WORK ORDER
Beneath this instruction is a listing. Transcribe from it only the stretch from the line with "## 15. Diradical" through the line with "Method: HF/def2-TZVP high-spin, broken-symmetry", both end lines included, exactly as written.

[DATA LISTING]
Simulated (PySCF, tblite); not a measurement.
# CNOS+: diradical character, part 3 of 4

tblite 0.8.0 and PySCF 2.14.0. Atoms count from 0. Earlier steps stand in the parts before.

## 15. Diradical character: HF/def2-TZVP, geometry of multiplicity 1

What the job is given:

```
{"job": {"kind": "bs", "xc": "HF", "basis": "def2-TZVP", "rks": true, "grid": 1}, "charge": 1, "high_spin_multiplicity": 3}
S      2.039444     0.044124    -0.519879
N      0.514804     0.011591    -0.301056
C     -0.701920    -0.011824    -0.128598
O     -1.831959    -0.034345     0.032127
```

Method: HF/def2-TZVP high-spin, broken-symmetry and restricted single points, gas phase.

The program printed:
[/DATA LISTING]

TASK RESPONSE
## 15. Diradical character: HF/def2-TZVP, geometry of multiplicity 1

What the job is given:

```
{"job": {"kind": "bs", "xc": "HF", "basis": "def2-TZVP", "rks": true, "grid": 1}, "charge": 1, "high_spin_multiplicity": 3}
S      2.039444     0.044124    -0.519879
N      0.514804     0.011591    -0.301056
C     -0.701920    -0.011824    -0.128598
O     -1.831959    -0.034345     0.032127
```

Method: HF/def2-TZVP high-spin, broken-symmetry and restricted single points, gas phase.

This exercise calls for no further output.